● **Assigned task**:
Please return the lines of the data below, word for word, from the first line through the line containing "Relaxed with r²SCAN.".

Segment Open

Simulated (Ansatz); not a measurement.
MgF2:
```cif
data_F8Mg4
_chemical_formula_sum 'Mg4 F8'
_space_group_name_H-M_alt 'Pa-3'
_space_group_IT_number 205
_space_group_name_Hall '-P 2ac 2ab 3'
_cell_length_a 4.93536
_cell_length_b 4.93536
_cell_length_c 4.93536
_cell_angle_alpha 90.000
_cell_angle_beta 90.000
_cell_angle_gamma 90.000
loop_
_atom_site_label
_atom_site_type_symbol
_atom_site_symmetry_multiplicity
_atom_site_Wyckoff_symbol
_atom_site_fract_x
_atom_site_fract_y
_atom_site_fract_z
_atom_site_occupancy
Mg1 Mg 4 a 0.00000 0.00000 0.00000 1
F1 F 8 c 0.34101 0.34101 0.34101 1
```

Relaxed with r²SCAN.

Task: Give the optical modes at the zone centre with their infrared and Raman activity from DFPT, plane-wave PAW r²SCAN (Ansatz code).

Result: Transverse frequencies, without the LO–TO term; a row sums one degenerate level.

Segment Closed

● **Exercise response**:
Simulated (Ansatz); not a measurement.
MgF2:
```cif
data_F8Mg4
_chemical_formula_sum 'Mg4 F8'
_space_group_name_H-M_alt 'Pa-3'
_space_group_IT_number 205
_space_group_name_Hall '-P 2ac 2ab 3'
_cell_length_a 4.93536
_cell_length_b 4.93536
_cell_length_c 4.93536
_cell_angle_alpha 90.000
_cell_angle_beta 90.000
_cell_angle_gamma 90.000
loop_
_atom_site_label
_atom_site_type_symbol
_atom_site_symmetry_multiplicity
_atom_site_Wyckoff_symbol
_atom_site_fract_x
_atom_site_fract_y
_atom_site_fract_z
_atom_site_occupancy
Mg1 Mg 4 a 0.00000 0.00000 0.00000 1
F1 F 8 c 0.34101 0.34101 0.34101 1
```

Relaxed with r²SCAN.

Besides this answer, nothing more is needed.